▸ Brief
Using the entries below, output each line exactly from the first through the one that contains "### 1. Starting point".

==*==
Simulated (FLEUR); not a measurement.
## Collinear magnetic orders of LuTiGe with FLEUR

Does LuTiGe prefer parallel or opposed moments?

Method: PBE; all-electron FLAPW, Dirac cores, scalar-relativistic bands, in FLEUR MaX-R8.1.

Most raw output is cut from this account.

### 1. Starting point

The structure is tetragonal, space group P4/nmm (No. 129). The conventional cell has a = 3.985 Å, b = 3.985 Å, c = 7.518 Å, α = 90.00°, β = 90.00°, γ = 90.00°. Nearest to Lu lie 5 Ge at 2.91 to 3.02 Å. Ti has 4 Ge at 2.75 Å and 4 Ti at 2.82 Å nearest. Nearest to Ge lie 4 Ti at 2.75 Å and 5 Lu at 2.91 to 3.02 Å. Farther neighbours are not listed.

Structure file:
==*==

▸ Answer area
Simulated (FLEUR); not a measurement.
## Collinear magnetic orders of LuTiGe with FLEUR

Does LuTiGe prefer parallel or opposed moments?

Method: PBE; all-electron FLAPW, Dirac cores, scalar-relativistic bands, in FLEUR MaX-R8.1.

Most raw output is cut from this account.

### 1. Starting point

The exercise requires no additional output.